- [Work item]:
This exercise calls for an exact copy of the listing below.

- [Recorded data]:
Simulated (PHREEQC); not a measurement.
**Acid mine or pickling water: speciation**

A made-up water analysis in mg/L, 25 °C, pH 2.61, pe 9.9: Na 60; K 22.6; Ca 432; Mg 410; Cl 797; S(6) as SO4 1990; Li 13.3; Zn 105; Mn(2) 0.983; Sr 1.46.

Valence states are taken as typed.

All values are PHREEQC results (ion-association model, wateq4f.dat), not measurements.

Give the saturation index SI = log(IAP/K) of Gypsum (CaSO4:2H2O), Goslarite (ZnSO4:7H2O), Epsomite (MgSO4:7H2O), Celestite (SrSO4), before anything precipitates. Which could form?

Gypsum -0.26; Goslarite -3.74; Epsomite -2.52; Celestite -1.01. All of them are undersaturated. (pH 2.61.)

- [Task result]:
Simulated (PHREEQC); not a measurement.
**Acid mine or pickling water: speciation**

A made-up water analysis in mg/L, 25 °C, pH 2.61, pe 9.9: Na 60; K 22.6; Ca 432; Mg 410; Cl 797; S(6) as SO4 1990; Li 13.3; Zn 105; Mn(2) 0.983; Sr 1.46.

Valence states are taken as typed.

All values are PHREEQC results (ion-association model, wateq4f.dat), not measurements.

Give the saturation index SI = log(IAP/K) of Gypsum (CaSO4:2H2O), Goslarite (ZnSO4:7H2O), Epsomite (MgSO4:7H2O), Celestite (SrSO4), before anything precipitates. Which could form?

Gypsum -0.26; Goslarite -3.74; Epsomite -2.52; Celestite -1.01. All of them are undersaturated. (pH 2.61.)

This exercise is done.